## Assignment
Copy every record exactly.

+++ Provided records

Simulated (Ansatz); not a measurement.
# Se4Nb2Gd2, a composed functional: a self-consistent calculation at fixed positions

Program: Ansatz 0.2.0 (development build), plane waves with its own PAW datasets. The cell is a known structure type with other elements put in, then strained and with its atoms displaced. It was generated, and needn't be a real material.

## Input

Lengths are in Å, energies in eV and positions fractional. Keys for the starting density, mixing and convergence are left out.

++++++

## Answer space
Simulated (Ansatz); not a measurement.
# Se4Nb2Gd2, a composed functional: a self-consistent calculation at fixed positions

Program: Ansatz 0.2.0 (development build), plane waves with its own PAW datasets. The cell is a known structure type with other elements put in, then strained and with its atoms displaced. It was generated, and needn't be a real material.

## Input

Lengths are in Å, energies in eV and positions fractional. Keys for the starting density, mixing and convergence are left out.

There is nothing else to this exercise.